◆ Work item
Return the lines from the start of the data through the line with "Aim: the single point of ZrPb2O5 with PBE.". Include both of those lines and no others.

◆ Records supplied
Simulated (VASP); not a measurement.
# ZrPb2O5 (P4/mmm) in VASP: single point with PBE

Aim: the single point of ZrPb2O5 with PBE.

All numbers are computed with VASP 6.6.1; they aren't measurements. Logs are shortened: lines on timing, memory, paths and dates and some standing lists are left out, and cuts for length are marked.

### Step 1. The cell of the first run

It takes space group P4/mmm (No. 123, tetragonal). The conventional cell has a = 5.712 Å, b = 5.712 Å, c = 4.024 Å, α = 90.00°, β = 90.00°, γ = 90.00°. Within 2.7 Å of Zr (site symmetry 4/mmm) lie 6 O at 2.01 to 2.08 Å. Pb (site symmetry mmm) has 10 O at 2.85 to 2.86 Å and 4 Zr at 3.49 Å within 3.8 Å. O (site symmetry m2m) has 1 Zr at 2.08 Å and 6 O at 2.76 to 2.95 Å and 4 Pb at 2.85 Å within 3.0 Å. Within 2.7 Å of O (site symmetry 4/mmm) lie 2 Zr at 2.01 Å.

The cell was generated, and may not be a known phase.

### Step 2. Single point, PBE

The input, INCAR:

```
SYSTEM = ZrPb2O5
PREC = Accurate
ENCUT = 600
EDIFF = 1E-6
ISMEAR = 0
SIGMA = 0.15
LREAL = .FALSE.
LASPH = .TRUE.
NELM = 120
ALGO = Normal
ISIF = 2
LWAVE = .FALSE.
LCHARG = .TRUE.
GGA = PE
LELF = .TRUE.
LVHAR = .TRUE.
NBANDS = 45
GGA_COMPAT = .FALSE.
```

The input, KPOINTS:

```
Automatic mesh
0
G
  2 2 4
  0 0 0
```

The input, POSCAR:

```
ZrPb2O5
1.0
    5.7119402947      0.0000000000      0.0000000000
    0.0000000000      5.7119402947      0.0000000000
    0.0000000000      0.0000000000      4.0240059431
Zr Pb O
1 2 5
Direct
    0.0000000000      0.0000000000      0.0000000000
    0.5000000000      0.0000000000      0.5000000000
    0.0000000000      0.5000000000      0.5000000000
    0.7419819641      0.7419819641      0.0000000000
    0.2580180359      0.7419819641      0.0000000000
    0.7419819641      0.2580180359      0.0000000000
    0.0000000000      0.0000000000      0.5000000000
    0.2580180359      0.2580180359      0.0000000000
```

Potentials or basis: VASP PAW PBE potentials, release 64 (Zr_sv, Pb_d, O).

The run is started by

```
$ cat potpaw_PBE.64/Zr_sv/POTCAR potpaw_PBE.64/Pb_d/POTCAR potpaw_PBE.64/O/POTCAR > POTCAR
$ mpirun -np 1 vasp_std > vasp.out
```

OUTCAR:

◆ Exercise answer
Simulated (VASP); not a measurement.
# ZrPb2O5 (P4/mmm) in VASP: single point with PBE

Aim: the single point of ZrPb2O5 with PBE.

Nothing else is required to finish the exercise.